---------- Listed entries ----------

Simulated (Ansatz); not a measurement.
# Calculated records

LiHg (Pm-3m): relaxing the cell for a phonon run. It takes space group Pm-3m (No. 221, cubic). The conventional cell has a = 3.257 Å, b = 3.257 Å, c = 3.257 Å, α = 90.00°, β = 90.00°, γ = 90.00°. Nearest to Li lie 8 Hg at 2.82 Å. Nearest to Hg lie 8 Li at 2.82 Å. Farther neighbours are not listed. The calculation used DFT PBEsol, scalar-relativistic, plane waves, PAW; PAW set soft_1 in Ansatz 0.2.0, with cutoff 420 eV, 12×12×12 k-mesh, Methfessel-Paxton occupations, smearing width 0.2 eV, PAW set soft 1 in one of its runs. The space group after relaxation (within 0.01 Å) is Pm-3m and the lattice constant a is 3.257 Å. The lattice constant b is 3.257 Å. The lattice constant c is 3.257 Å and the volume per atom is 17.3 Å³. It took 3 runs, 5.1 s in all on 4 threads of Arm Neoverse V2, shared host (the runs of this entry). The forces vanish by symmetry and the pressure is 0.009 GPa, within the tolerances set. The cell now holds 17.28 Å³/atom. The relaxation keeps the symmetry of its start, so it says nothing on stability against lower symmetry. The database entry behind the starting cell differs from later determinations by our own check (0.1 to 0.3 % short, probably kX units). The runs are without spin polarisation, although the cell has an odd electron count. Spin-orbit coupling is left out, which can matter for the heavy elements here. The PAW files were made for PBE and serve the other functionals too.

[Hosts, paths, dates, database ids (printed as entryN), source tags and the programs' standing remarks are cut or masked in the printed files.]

----------

Work item. Print the lines above, unchanged, from the start of the records to the line with "# Calculated records", including that final line.

Task result.
Simulated (Ansatz); not a measurement.
# Calculated records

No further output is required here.